Work order:
Please give the data again in full, exactly as provided.

Entries supplied:
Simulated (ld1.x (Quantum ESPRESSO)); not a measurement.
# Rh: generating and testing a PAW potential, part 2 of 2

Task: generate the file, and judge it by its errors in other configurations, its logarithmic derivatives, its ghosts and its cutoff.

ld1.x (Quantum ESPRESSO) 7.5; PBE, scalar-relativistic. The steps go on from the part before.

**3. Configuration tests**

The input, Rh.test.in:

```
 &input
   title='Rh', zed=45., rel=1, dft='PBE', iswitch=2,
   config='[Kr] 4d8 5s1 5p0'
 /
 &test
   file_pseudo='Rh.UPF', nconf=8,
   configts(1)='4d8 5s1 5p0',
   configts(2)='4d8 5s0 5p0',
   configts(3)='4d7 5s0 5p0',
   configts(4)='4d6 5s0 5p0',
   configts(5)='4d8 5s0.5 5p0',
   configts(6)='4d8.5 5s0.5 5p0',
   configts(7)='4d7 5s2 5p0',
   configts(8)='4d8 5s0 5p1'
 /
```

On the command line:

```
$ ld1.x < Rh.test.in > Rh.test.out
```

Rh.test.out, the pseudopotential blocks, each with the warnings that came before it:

Written reply:
Simulated (ld1.x (Quantum ESPRESSO)); not a measurement.
# Rh: generating and testing a PAW potential, part 2 of 2

Task: generate the file, and judge it by its errors in other configurations, its logarithmic derivatives, its ghosts and its cutoff.

ld1.x (Quantum ESPRESSO) 7.5; PBE, scalar-relativistic. The steps go on from the part before.

**3. Configuration tests**

The input, Rh.test.in:

```
 &input
   title='Rh', zed=45., rel=1, dft='PBE', iswitch=2,
   config='[Kr] 4d8 5s1 5p0'
 /
 &test
   file_pseudo='Rh.UPF', nconf=8,
   configts(1)='4d8 5s1 5p0',
   configts(2)='4d8 5s0 5p0',
   configts(3)='4d7 5s0 5p0',
   configts(4)='4d6 5s0 5p0',
   configts(5)='4d8 5s0.5 5p0',
   configts(6)='4d8.5 5s0.5 5p0',
   configts(7)='4d7 5s2 5p0',
   configts(8)='4d8 5s0 5p1'
 /
```

On the command line:

```
$ ld1.x < Rh.test.in > Rh.test.out
```

Rh.test.out, the pseudopotential blocks, each with the warnings that came before it:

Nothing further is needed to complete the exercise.